EXERCISE: Given the entries that follow, write out exactly the lines starting at the one containing "So far, transmission" and ending at the one containing "This step: PBE, numerical", both ends included, and only those.

DATA LISTING:
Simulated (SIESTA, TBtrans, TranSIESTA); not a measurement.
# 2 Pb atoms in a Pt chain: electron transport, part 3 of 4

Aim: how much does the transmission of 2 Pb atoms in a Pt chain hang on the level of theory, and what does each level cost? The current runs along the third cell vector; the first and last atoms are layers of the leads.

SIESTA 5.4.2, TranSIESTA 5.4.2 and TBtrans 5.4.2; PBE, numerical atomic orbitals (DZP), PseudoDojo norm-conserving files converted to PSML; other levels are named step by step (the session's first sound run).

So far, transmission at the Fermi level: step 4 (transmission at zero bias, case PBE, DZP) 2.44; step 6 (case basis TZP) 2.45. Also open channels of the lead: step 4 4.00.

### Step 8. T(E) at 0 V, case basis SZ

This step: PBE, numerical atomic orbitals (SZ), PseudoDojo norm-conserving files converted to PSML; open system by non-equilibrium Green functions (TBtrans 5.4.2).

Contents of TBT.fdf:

EXERCISE RESULT:
So far, transmission at the Fermi level: step 4 (transmission at zero bias, case PBE, DZP) 2.44; step 6 (case basis TZP) 2.45. Also open channels of the lead: step 4 4.00.

### Step 8. T(E) at 0 V, case basis SZ

This step: PBE, numerical atomic orbitals (SZ), PseudoDojo norm-conserving files converted to PSML; open system by non-equilibrium Green functions (TBtrans 5.4.2).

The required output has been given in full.